▸ Assignment: The listing that follows should be copied in full, exactly as written.

+++ Data extracts +++
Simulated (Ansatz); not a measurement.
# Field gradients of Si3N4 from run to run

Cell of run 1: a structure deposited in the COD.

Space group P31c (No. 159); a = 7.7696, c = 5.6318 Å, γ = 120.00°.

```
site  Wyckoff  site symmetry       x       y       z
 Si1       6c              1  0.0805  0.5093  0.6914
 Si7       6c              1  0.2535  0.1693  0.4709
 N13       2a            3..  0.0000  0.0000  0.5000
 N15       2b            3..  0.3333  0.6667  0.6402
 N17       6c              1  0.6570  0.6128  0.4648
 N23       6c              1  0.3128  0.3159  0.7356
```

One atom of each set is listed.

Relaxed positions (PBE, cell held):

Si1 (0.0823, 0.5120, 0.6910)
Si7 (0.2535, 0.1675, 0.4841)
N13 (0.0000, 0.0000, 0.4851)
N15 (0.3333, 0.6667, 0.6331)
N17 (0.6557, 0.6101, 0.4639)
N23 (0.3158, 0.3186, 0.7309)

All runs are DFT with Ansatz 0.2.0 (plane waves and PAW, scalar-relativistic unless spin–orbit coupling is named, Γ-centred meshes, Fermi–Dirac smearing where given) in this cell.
+++

▸ Task response:
Simulated (Ansatz); not a measurement.
# Field gradients of Si3N4 from run to run

Cell of run 1: a structure deposited in the COD.

Space group P31c (No. 159); a = 7.7696, c = 5.6318 Å, γ = 120.00°.

```
site  Wyckoff  site symmetry       x       y       z
 Si1       6c              1  0.0805  0.5093  0.6914
 Si7       6c              1  0.2535  0.1693  0.4709
 N13       2a            3..  0.0000  0.0000  0.5000
 N15       2b            3..  0.3333  0.6667  0.6402
 N17       6c              1  0.6570  0.6128  0.4648
 N23       6c              1  0.3128  0.3159  0.7356
```

One atom of each set is listed.

Relaxed positions (PBE, cell held):

Si1 (0.0823, 0.5120, 0.6910)
Si7 (0.2535, 0.1675, 0.4841)
N13 (0.0000, 0.0000, 0.4851)
N15 (0.3333, 0.6667, 0.6331)
N17 (0.6557, 0.6101, 0.4639)
N23 (0.3158, 0.3186, 0.7309)

All runs are DFT with Ansatz 0.2.0 (plane waves and PAW, scalar-relativistic unless spin–orbit coupling is named, Γ-centred meshes, Fermi–Dirac smearing where given) in this cell.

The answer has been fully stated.